Work item: Print out the records precisely, keeping each line identical to its source.

Records provided:
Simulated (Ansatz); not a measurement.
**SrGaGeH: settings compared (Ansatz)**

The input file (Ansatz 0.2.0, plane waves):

Task answer:
Simulated (Ansatz); not a measurement.
**SrGaGeH: settings compared (Ansatz)**

The input file (Ansatz 0.2.0, plane waves):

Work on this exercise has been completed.